-------

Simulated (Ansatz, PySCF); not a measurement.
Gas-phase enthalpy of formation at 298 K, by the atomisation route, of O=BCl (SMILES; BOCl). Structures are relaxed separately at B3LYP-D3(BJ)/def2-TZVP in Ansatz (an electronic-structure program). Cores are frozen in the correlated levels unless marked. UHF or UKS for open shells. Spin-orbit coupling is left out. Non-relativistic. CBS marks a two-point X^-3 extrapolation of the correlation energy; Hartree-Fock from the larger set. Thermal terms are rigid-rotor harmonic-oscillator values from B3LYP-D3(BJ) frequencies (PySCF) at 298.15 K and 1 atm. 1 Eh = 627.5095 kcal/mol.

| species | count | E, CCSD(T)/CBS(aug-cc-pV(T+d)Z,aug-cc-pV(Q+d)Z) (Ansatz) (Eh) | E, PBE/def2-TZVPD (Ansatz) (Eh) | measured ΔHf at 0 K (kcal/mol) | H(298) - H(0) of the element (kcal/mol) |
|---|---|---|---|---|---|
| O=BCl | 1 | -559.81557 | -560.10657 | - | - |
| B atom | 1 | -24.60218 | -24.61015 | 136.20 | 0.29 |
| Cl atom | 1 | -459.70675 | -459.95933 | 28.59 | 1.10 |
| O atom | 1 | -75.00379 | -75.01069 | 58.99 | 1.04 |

-------

| Work request |
Copy all the entries verbatim.

| Task solution |
Simulated (Ansatz, PySCF); not a measurement.
Gas-phase enthalpy of formation at 298 K, by the atomisation route, of O=BCl (SMILES; BOCl). Structures are relaxed separately at B3LYP-D3(BJ)/def2-TZVP in Ansatz (an electronic-structure program). Cores are frozen in the correlated levels unless marked. UHF or UKS for open shells. Spin-orbit coupling is left out. Non-relativistic. CBS marks a two-point X^-3 extrapolation of the correlation energy; Hartree-Fock from the larger set. Thermal terms are rigid-rotor harmonic-oscillator values from B3LYP-D3(BJ) frequencies (PySCF) at 298.15 K and 1 atm. 1 Eh = 627.5095 kcal/mol.

| species | count | E, CCSD(T)/CBS(aug-cc-pV(T+d)Z,aug-cc-pV(Q+d)Z) (Ansatz) (Eh) | E, PBE/def2-TZVPD (Ansatz) (Eh) | measured ΔHf at 0 K (kcal/mol) | H(298) - H(0) of the element (kcal/mol) |
|---|---|---|---|---|---|
| O=BCl | 1 | -559.81557 | -560.10657 | - | - |
| B atom | 1 | -24.60218 | -24.61015 | 136.20 | 0.29 |
| Cl atom | 1 | -459.70675 | -459.95933 | 28.59 | 1.10 |
| O atom | 1 | -75.00379 | -75.01069 | 58.99 | 1.04 |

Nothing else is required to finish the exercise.